### Brief
Once the line containing "## Step 3: Bands of the perfect wire" has been printed, stop; print every line before it exactly, starting at the top of the material below.

### Extracted records
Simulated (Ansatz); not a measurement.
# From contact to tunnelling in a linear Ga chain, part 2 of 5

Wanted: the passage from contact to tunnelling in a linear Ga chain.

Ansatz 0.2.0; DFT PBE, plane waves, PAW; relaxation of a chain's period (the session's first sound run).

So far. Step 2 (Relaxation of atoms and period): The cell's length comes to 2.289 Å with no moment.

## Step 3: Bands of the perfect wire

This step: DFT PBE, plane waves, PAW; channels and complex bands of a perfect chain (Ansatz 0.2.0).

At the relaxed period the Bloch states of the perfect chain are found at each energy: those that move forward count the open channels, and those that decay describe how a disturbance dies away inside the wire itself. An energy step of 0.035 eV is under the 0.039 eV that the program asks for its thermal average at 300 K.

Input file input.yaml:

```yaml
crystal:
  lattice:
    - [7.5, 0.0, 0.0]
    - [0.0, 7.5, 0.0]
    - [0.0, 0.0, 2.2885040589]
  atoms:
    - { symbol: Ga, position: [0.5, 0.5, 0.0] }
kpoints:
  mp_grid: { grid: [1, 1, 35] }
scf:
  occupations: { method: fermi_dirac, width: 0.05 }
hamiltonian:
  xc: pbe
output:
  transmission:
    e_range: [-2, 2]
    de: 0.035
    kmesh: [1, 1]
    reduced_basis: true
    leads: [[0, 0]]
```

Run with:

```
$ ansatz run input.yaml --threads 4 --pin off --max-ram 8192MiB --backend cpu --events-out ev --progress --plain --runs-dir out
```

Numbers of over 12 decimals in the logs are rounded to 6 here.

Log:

### Answer area
Simulated (Ansatz); not a measurement.
# From contact to tunnelling in a linear Ga chain, part 2 of 5

Wanted: the passage from contact to tunnelling in a linear Ga chain.

Ansatz 0.2.0; DFT PBE, plane waves, PAW; relaxation of a chain's period (the session's first sound run).

So far. Step 2 (Relaxation of atoms and period): The cell's length comes to 2.289 Å with no moment.

## Step 3: Bands of the perfect wire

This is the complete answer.